##### Information given #####

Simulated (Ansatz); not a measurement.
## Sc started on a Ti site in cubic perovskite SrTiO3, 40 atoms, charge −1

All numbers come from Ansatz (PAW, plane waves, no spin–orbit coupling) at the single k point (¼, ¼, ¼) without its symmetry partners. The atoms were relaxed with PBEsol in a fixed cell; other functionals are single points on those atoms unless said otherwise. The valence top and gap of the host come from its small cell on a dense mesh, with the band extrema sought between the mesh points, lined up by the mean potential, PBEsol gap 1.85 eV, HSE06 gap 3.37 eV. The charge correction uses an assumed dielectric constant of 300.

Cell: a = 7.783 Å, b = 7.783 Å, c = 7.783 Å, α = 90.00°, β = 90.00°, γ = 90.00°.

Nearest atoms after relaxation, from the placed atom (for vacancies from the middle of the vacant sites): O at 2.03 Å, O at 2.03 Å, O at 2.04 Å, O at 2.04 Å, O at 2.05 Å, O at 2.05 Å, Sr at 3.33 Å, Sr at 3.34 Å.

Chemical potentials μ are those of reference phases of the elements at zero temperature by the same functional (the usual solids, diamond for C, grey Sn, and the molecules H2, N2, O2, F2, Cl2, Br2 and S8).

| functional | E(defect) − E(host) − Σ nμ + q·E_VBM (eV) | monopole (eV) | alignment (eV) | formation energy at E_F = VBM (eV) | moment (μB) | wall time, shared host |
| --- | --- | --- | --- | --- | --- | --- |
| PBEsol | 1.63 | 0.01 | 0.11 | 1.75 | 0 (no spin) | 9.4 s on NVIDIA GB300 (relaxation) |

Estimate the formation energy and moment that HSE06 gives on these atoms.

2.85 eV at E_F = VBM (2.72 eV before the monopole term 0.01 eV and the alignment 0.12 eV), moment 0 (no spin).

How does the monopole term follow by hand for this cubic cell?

#####

__Work item__
Please restate the records word for word. Go from the first line to the line with "## Sc started" and include both.

__Your solution__
Simulated (Ansatz); not a measurement.
## Sc started on a Ti site in cubic perovskite SrTiO3, 40 atoms, charge −1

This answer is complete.